» Brief
Give back exactly the lines of the data below, starting with the line that has "Ansatz 0.2.0; DFT" and going on through the line that has "How many states".

» Study material
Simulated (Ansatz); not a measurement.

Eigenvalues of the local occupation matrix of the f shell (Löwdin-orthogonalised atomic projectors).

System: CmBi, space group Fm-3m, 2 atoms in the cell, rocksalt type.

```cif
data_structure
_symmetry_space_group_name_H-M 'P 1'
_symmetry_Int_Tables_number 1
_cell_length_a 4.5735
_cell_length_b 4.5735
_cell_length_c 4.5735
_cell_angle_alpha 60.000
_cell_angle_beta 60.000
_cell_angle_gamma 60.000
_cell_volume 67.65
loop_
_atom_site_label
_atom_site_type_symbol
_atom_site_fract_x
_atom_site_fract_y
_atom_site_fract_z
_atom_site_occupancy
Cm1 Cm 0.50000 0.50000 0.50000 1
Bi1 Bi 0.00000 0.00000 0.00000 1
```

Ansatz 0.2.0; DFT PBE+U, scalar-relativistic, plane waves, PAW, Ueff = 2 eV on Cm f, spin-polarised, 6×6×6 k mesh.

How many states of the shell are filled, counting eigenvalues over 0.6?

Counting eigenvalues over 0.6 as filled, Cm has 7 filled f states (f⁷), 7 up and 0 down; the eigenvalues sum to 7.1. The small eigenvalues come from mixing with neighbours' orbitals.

» Result
Ansatz 0.2.0; DFT PBE+U, scalar-relativistic, plane waves, PAW, Ueff = 2 eV on Cm f, spin-polarised, 6×6×6 k mesh.

How many states of the shell are filled, counting eigenvalues over 0.6?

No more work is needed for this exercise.